Nothing in the entries may change when they are transcribed.

——
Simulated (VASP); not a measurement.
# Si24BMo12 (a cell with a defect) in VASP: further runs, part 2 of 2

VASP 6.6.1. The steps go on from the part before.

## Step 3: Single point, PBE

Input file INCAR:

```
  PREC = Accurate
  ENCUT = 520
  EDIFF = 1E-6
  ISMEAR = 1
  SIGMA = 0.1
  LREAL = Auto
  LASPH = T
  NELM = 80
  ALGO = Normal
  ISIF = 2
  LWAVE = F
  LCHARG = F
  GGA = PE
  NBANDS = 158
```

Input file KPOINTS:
——

- [Result]
Simulated (VASP); not a measurement.
# Si24BMo12 (a cell with a defect) in VASP: further runs, part 2 of 2

VASP 6.6.1. The steps go on from the part before.

## Step 3: Single point, PBE

Input file INCAR:

```
  PREC = Accurate
  ENCUT = 520
  EDIFF = 1E-6
  ISMEAR = 1
  SIGMA = 0.1
  LREAL = Auto
  LASPH = T
  NELM = 80
  ALGO = Normal
  ISIF = 2
  LWAVE = F
  LCHARG = F
  GGA = PE
  NBANDS = 158
```

Input file KPOINTS:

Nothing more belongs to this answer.